* [DATASET ENTRIES]:
»»

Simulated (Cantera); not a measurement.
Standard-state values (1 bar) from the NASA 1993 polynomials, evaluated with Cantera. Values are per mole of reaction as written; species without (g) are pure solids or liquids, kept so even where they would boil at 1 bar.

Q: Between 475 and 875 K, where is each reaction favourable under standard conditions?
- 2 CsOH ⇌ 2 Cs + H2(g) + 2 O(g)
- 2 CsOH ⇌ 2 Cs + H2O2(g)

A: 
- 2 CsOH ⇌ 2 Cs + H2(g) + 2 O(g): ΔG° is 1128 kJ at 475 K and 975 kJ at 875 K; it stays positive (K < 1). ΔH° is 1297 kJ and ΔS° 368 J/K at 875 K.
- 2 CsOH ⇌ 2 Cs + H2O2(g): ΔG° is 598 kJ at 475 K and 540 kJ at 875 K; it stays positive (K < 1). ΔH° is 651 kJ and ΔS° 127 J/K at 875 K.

««

* [ASSIGNED TASK]: Looking at the entries above, can you reproduce exactly the lines from the one that holds "Standard-state values (1" through the one that holds "368 J/K at 875 K.", and only those?

* [YOUR RESPONSE]:
Standard-state values (1 bar) from the NASA 1993 polynomials, evaluated with Cantera. Values are per mole of reaction as written; species without (g) are pure solids or liquids, kept so even where they would boil at 1 bar.

Q: Between 475 and 875 K, where is each reaction favourable under standard conditions?
- 2 CsOH ⇌ 2 Cs + H2(g) + 2 O(g)
- 2 CsOH ⇌ 2 Cs + H2O2(g)

A: 
- 2 CsOH ⇌ 2 Cs + H2(g) + 2 O(g): ΔG° is 1128 kJ at 475 K and 975 kJ at 875 K; it stays positive (K < 1). ΔH° is 1297 kJ and ΔS° 368 J/K at 875 K.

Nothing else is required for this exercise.